TASK ITEM: What's wanted is the full listing, reproduced exactly.

SUPPLIED ENTRIES:
BEGIN

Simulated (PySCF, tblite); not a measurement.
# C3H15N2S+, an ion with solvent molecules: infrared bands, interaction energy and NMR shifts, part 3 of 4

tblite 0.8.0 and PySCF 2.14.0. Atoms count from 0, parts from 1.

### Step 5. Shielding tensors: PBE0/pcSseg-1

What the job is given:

END

EXERCISE RESPONSE:
Simulated (PySCF, tblite); not a measurement.
# C3H15N2S+, an ion with solvent molecules: infrared bands, interaction energy and NMR shifts, part 3 of 4

tblite 0.8.0 and PySCF 2.14.0. Atoms count from 0, parts from 1.

### Step 5. Shielding tensors: PBE0/pcSseg-1

What the job is given:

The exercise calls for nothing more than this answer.